__Dataset__:
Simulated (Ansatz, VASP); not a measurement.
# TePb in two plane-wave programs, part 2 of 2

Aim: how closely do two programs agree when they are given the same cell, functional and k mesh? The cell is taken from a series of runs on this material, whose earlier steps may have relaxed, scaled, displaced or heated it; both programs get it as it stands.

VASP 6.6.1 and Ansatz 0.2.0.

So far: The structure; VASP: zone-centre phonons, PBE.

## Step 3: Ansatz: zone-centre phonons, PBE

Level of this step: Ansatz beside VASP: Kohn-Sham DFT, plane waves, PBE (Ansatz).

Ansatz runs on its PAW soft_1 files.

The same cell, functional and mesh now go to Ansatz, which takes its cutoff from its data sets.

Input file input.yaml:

__Work request__: All that belongs in the answer is an exact copy of the lines from the start of the records above through the line with "# TePb in two".

__Written response__:
Simulated (Ansatz, VASP); not a measurement.
# TePb in two plane-wave programs, part 2 of 2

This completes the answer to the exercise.